Task item – In the listing below, the line containing "-6.13 | 1.57 |" marks the end; copy exactly every line from the first through that one.

Data –
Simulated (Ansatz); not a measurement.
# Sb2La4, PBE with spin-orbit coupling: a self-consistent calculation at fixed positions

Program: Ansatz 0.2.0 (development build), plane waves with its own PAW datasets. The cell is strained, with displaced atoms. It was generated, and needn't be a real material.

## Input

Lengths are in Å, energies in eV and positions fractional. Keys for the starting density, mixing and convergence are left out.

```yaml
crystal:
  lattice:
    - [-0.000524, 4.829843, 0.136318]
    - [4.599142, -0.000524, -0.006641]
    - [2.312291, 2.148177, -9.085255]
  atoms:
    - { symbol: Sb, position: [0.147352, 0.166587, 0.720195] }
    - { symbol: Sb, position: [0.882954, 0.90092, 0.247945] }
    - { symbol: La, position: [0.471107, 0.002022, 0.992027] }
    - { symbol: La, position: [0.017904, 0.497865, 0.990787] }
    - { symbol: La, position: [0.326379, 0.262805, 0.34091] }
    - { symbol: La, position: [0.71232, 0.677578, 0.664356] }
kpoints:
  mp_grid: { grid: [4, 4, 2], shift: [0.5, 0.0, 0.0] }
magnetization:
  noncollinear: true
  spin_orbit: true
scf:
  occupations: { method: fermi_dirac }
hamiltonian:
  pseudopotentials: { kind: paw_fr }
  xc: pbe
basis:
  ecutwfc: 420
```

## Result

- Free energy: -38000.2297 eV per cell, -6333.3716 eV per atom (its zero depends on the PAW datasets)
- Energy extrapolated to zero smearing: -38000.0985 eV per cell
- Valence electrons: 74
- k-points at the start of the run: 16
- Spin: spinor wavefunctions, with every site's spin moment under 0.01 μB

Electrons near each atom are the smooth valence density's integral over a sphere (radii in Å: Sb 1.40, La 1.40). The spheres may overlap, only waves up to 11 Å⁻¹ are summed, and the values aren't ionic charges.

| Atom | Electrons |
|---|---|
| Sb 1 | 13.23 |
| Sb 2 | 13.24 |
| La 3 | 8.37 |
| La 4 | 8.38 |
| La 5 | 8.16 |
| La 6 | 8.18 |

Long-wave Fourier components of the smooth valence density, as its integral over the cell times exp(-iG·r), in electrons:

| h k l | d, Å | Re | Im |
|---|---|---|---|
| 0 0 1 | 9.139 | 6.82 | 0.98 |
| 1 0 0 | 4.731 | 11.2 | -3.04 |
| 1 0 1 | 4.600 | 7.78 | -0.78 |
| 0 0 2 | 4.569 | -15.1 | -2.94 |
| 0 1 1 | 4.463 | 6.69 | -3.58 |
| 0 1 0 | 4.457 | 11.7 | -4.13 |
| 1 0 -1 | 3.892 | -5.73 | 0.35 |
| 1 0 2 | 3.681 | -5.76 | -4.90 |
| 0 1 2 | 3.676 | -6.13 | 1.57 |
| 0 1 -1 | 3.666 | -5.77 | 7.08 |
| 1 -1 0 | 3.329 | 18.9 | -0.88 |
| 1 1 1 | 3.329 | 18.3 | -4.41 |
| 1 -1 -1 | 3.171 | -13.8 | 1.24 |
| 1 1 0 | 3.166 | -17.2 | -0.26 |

Task response –
Simulated (Ansatz); not a measurement.
# Sb2La4, PBE with spin-orbit coupling: a self-consistent calculation at fixed positions

Program: Ansatz 0.2.0 (development build), plane waves with its own PAW datasets. The cell is strained, with displaced atoms. It was generated, and needn't be a real material.

## Input

Lengths are in Å, energies in eV and positions fractional. Keys for the starting density, mixing and convergence are left out.

```yaml
crystal:
  lattice:
    - [-0.000524, 4.829843, 0.136318]
    - [4.599142, -0.000524, -0.006641]
    - [2.312291, 2.148177, -9.085255]
  atoms:
    - { symbol: Sb, position: [0.147352, 0.166587, 0.720195] }
    - { symbol: Sb, position: [0.882954, 0.90092, 0.247945] }
    - { symbol: La, position: [0.471107, 0.002022, 0.992027] }
    - { symbol: La, position: [0.017904, 0.497865, 0.990787] }
    - { symbol: La, position: [0.326379, 0.262805, 0.34091] }
    - { symbol: La, position: [0.71232, 0.677578, 0.664356] }
kpoints:
  mp_grid: { grid: [4, 4, 2], shift: [0.5, 0.0, 0.0] }
magnetization:
  noncollinear: true
  spin_orbit: true
scf:
  occupations: { method: fermi_dirac }
hamiltonian:
  pseudopotentials: { kind: paw_fr }
  xc: pbe
basis:
  ecutwfc: 420
```

## Result

- Free energy: -38000.2297 eV per cell, -6333.3716 eV per atom (its zero depends on the PAW datasets)
- Energy extrapolated to zero smearing: -38000.0985 eV per cell
- Valence electrons: 74
- k-points at the start of the run: 16
- Spin: spinor wavefunctions, with every site's spin moment under 0.01 μB

Electrons near each atom are the smooth valence density's integral over a sphere (radii in Å: Sb 1.40, La 1.40). The spheres may overlap, only waves up to 11 Å⁻¹ are summed, and the values aren't ionic charges.

| Atom | Electrons |
|---|---|
| Sb 1 | 13.23 |
| Sb 2 | 13.24 |
| La 3 | 8.37 |
| La 4 | 8.38 |
| La 5 | 8.16 |
| La 6 | 8.18 |

Long-wave Fourier components of the smooth valence density, as its integral over the cell times exp(-iG·r), in electrons:

| h k l | d, Å | Re | Im |
|---|---|---|---|
| 0 0 1 | 9.139 | 6.82 | 0.98 |
| 1 0 0 | 4.731 | 11.2 | -3.04 |
| 1 0 1 | 4.600 | 7.78 | -0.78 |
| 0 0 2 | 4.569 | -15.1 | -2.94 |
| 0 1 1 | 4.463 | 6.69 | -3.58 |
| 0 1 0 | 4.457 | 11.7 | -4.13 |
| 1 0 -1 | 3.892 | -5.73 | 0.35 |
| 1 0 2 | 3.681 | -5.76 | -4.90 |
| 0 1 2 | 3.676 | -6.13 | 1.57 |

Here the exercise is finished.